• [Source data]
————————
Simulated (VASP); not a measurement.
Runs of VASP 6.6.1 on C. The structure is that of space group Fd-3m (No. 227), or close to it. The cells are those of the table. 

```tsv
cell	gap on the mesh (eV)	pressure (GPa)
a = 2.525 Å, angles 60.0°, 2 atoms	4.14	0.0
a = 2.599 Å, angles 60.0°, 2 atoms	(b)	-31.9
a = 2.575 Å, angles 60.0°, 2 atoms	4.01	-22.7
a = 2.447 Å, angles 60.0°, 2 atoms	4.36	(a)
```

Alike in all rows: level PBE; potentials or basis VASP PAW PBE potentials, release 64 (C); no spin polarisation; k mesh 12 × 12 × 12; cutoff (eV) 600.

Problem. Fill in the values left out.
————————

Retype the data. Every line must match the original exactly.

Simulated (VASP); not a measurement.
Runs of VASP 6.6.1 on C. The structure is that of space group Fd-3m (No. 227), or close to it. The cells are those of the table. 

```tsv
cell	gap on the mesh (eV)	pressure (GPa)
a = 2.525 Å, angles 60.0°, 2 atoms	4.14	0.0
a = 2.599 Å, angles 60.0°, 2 atoms	(b)	-31.9
a = 2.575 Å, angles 60.0°, 2 atoms	4.01	-22.7
a = 2.447 Å, angles 60.0°, 2 atoms	4.36	(a)
```

Alike in all rows: level PBE; potentials or basis VASP PAW PBE potentials, release 64 (C); no spin polarisation; k mesh 12 × 12 × 12; cutoff (eV) 600.

Problem. Fill in the values left out.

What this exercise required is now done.